▸ Work order: Repeat every entry, word for word, leaving no line out.

▸ Records supplied:
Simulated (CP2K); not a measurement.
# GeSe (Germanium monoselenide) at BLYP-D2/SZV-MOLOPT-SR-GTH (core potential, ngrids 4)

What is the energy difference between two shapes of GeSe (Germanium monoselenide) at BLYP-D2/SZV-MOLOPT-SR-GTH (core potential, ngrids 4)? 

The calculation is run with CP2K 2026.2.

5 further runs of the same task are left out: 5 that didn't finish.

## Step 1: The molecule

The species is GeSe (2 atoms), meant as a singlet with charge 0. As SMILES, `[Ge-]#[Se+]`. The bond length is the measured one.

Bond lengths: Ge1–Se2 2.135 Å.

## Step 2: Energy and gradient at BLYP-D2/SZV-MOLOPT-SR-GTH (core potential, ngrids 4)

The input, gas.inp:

▸ Response area:
Simulated (CP2K); not a measurement.
# GeSe (Germanium monoselenide) at BLYP-D2/SZV-MOLOPT-SR-GTH (core potential, ngrids 4)

What is the energy difference between two shapes of GeSe (Germanium monoselenide) at BLYP-D2/SZV-MOLOPT-SR-GTH (core potential, ngrids 4)? 

The calculation is run with CP2K 2026.2.

5 further runs of the same task are left out: 5 that didn't finish.

## Step 1: The molecule

The species is GeSe (2 atoms), meant as a singlet with charge 0. As SMILES, `[Ge-]#[Se+]`. The bond length is the measured one.

Bond lengths: Ge1–Se2 2.135 Å.

## Step 2: Energy and gradient at BLYP-D2/SZV-MOLOPT-SR-GTH (core potential, ngrids 4)

The input, gas.inp:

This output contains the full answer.